▶ [WORK TASK]
Everything in the listing beneath must be transcribed exactly.

*** ENTRIES SHOWN Section Begins ***

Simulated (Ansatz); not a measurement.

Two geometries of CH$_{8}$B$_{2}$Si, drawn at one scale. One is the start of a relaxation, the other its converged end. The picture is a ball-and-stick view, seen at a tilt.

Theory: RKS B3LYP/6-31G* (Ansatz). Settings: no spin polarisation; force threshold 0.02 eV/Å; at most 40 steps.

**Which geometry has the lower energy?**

*** ENTRIES SHOWN Section Ends ***

▶ [ANSWER SECTION]
Simulated (Ansatz); not a measurement.

Two geometries of CH$_{8}$B$_{2}$Si, drawn at one scale. One is the start of a relaxation, the other its converged end. The picture is a ball-and-stick view, seen at a tilt.

Theory: RKS B3LYP/6-31G* (Ansatz). Settings: no spin polarisation; force threshold 0.02 eV/Å; at most 40 steps.

**Which geometry has the lower energy?**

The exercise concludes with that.